Exercise:
With the first line as the start and the line containing "Program: VASP 6.6.1." as the end, write out every line of the records exactly.

>>>

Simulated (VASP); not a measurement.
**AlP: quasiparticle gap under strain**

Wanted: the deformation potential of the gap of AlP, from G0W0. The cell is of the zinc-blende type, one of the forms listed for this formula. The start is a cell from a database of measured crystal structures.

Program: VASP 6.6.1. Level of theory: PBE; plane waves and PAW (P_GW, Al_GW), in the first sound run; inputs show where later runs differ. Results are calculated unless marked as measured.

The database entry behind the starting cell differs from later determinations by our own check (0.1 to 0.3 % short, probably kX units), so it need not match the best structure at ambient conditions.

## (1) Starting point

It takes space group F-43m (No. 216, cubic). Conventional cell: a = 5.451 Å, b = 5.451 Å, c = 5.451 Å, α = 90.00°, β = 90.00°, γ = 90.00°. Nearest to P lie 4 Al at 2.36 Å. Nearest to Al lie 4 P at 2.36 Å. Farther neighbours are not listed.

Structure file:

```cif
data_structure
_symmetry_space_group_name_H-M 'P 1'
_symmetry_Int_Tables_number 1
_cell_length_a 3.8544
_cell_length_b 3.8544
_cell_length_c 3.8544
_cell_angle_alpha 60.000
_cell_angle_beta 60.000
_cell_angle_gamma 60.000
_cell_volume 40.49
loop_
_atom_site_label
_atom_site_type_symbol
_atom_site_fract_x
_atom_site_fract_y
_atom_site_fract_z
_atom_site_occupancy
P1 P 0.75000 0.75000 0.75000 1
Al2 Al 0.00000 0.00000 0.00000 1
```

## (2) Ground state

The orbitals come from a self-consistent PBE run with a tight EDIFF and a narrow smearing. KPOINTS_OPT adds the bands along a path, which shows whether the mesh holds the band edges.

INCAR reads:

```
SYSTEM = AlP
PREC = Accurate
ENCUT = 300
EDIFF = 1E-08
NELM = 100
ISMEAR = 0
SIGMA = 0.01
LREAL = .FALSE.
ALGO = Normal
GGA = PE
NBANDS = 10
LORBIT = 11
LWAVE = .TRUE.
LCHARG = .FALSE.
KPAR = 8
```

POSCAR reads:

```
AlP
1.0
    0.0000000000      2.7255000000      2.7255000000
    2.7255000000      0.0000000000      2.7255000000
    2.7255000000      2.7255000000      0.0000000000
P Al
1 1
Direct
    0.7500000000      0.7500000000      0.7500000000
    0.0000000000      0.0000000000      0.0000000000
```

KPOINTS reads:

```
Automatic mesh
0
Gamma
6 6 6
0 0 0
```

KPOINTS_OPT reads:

<<<

Response area:
Simulated (VASP); not a measurement.
**AlP: quasiparticle gap under strain**

Wanted: the deformation potential of the gap of AlP, from G0W0. The cell is of the zinc-blende type, one of the forms listed for this formula. The start is a cell from a database of measured crystal structures.

Program: VASP 6.6.1. Level of theory: PBE; plane waves and PAW (P_GW, Al_GW), in the first sound run; inputs show where later runs differ. Results are calculated unless marked as measured.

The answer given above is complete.